In your answer, give each entry again exactly as it appears.

'''

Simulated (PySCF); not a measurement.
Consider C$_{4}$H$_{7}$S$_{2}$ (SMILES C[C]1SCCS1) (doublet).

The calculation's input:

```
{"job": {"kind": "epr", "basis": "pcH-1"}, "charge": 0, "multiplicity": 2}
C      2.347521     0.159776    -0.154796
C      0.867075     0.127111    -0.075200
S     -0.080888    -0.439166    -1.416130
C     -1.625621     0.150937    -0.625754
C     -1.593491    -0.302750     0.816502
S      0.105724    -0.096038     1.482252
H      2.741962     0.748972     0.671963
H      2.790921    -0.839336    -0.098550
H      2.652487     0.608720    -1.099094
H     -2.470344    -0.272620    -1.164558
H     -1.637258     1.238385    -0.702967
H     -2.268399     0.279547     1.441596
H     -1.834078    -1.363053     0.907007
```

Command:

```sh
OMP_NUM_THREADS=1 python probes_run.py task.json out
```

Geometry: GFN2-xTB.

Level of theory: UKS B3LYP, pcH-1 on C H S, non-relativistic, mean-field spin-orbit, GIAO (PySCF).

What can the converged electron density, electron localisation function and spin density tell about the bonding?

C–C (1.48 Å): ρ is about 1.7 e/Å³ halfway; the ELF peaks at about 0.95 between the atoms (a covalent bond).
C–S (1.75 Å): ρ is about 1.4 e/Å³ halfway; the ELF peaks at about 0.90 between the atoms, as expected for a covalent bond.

'''

◆ EXERCISE SOLUTION
Simulated (PySCF); not a measurement.
Consider C$_{4}$H$_{7}$S$_{2}$ (SMILES C[C]1SCCS1) (doublet).

The calculation's input:

```
{"job": {"kind": "epr", "basis": "pcH-1"}, "charge": 0, "multiplicity": 2}
C      2.347521     0.159776    -0.154796
C      0.867075     0.127111    -0.075200
S     -0.080888    -0.439166    -1.416130
C     -1.625621     0.150937    -0.625754
C     -1.593491    -0.302750     0.816502
S      0.105724    -0.096038     1.482252
H      2.741962     0.748972     0.671963
H      2.790921    -0.839336    -0.098550
H      2.652487     0.608720    -1.099094
H     -2.470344    -0.272620    -1.164558
H     -1.637258     1.238385    -0.702967
H     -2.268399     0.279547     1.441596
H     -1.834078    -1.363053     0.907007
```

Command:

```sh
OMP_NUM_THREADS=1 python probes_run.py task.json out
```

Geometry: GFN2-xTB.

Level of theory: UKS B3LYP, pcH-1 on C H S, non-relativistic, mean-field spin-orbit, GIAO (PySCF).

What can the converged electron density, electron localisation function and spin density tell about the bonding?

C–C (1.48 Å): ρ is about 1.7 e/Å³ halfway; the ELF peaks at about 0.95 between the atoms (a covalent bond).
C–S (1.75 Å): ρ is about 1.4 e/Å³ halfway; the ELF peaks at about 0.90 between the atoms, as expected for a covalent bond.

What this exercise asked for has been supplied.